**EXERCISE**
Would you print out every entry exactly as given?

**DATA SHOWN**
* * * *
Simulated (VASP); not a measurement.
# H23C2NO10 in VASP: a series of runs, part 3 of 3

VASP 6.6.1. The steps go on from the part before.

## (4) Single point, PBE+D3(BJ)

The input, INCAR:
* * * *

**YOUR SOLUTION**
Simulated (VASP); not a measurement.
# H23C2NO10 in VASP: a series of runs, part 3 of 3

VASP 6.6.1. The steps go on from the part before.

## (4) Single point, PBE+D3(BJ)

The input, INCAR:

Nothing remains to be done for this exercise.